- SOURCE MATERIAL -
────────────────
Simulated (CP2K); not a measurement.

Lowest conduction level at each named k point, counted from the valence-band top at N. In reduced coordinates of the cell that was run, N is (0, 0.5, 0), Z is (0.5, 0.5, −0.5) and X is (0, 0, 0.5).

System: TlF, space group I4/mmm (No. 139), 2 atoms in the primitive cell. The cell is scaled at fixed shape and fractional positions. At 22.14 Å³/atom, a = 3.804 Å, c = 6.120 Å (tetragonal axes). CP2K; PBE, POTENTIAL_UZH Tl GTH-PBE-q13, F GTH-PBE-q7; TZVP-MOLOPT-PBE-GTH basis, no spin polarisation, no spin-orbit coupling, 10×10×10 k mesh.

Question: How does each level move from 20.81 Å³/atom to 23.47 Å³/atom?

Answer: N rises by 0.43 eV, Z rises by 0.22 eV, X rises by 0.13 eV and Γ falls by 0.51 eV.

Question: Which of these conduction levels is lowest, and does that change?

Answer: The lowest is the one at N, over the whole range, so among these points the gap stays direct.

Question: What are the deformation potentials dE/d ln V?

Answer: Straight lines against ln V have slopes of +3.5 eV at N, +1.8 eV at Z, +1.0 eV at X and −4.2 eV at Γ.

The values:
────────────────

- WORK ORDER -
Restate, word for word and with nothing added, the lines from the first line of the listing through the one where "Lowest conduction level" stands.

- YOUR SOLUTION -
Simulated (CP2K); not a measurement.

Lowest conduction level at each named k point, counted from the valence-band top at N. In reduced coordinates of the cell that was run, N is (0, 0.5, 0), Z is (0.5, 0.5, −0.5) and X is (0, 0, 0.5).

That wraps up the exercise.